----------
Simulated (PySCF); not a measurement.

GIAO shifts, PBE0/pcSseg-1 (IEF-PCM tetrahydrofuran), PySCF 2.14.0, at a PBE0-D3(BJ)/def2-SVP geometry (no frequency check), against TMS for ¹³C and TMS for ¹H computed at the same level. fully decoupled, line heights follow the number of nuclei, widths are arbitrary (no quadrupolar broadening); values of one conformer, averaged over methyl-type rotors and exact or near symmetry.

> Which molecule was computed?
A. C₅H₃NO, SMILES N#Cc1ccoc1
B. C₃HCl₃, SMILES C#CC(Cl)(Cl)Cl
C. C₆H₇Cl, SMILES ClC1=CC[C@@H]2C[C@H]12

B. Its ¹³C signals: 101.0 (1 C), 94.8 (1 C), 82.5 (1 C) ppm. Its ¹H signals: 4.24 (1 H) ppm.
----------

#### ASSIGNED TASK
From the data above, return every line from the line that has "B. C₃HCl₃, SMILES C#CC(Cl)(Cl)Cl" up to and including the line that has "C. C₆H₇Cl, SMILES ClC1=CC[C@@H]2C[C@H]12", exactly.

#### YOUR SOLUTION
B. C₃HCl₃, SMILES C#CC(Cl)(Cl)Cl
C. C₆H₇Cl, SMILES ClC1=CC[C@@H]2C[C@H]12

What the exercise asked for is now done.